• Extracted material:

━━━━

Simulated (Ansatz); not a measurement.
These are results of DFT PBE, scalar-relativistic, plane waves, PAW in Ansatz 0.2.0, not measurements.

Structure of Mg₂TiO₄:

━━━━

• Action item: Nothing past the line containing "These are results" should be restated; transcribe the material exactly from its first line through that line.

• Problem solution:
Simulated (Ansatz); not a measurement.
These are results of DFT PBE, scalar-relativistic, plane waves, PAW in Ansatz 0.2.0, not measurements.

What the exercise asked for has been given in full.